» **WORK ORDER**
Please take the entries below from the first line through the line containing "Calculated with Ansatz: ZrP₂, vacancy" and repeat them exactly, leaving out everything after.

*** PROVIDED INFORMATION Section Begins ***
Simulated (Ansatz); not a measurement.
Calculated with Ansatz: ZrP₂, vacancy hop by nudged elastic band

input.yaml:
*** PROVIDED INFORMATION Section Ends ***

» **TASK SOLUTION**
Simulated (Ansatz); not a measurement.
Calculated with Ansatz: ZrP₂, vacancy hop by nudged elastic band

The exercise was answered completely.